**Work request:**
Reproduce the entries below exactly, but only from the line containing "Problem. How do" to the line containing "-0.13 | 57.43 |", inclusive.

--- START ---

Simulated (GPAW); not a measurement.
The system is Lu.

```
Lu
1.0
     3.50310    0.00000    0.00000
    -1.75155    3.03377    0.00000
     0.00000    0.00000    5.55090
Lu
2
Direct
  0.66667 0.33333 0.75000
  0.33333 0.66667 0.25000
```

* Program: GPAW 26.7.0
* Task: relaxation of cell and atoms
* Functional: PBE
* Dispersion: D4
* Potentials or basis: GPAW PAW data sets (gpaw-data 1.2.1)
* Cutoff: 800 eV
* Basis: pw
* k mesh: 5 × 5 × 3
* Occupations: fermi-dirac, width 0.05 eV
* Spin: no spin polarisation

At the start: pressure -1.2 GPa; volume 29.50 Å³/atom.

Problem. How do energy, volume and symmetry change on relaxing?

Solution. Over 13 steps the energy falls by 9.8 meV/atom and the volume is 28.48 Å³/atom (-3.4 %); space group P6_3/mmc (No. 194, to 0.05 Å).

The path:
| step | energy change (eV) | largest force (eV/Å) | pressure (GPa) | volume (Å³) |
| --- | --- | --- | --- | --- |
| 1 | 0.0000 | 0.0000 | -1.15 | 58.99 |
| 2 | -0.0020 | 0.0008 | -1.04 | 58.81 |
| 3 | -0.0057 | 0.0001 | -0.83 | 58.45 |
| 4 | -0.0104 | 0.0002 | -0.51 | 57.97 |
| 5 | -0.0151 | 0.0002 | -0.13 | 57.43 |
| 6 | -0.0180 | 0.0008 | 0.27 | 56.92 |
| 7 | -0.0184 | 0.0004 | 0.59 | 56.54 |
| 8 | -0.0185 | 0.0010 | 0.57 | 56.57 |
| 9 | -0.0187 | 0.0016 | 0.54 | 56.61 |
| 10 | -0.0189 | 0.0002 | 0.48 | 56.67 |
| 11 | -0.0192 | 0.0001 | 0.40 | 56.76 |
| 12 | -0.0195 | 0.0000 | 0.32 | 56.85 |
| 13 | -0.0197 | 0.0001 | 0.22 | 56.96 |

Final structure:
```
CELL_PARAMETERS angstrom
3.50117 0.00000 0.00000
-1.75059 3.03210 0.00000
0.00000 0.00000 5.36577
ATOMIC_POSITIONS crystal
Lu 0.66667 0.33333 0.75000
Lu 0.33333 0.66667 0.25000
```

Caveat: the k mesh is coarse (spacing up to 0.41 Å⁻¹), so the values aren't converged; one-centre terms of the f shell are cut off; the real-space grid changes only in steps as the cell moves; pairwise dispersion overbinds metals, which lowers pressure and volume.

--- END ---

**Exercise output:**
Problem. How do energy, volume and symmetry change on relaxing?

Solution. Over 13 steps the energy falls by 9.8 meV/atom and the volume is 28.48 Å³/atom (-3.4 %); space group P6_3/mmc (No. 194, to 0.05 Å).

The path:
| step | energy change (eV) | largest force (eV/Å) | pressure (GPa) | volume (Å³) |
| --- | --- | --- | --- | --- |
| 1 | 0.0000 | 0.0000 | -1.15 | 58.99 |
| 2 | -0.0020 | 0.0008 | -1.04 | 58.81 |
| 3 | -0.0057 | 0.0001 | -0.83 | 58.45 |
| 4 | -0.0104 | 0.0002 | -0.51 | 57.97 |
| 5 | -0.0151 | 0.0002 | -0.13 | 57.43 |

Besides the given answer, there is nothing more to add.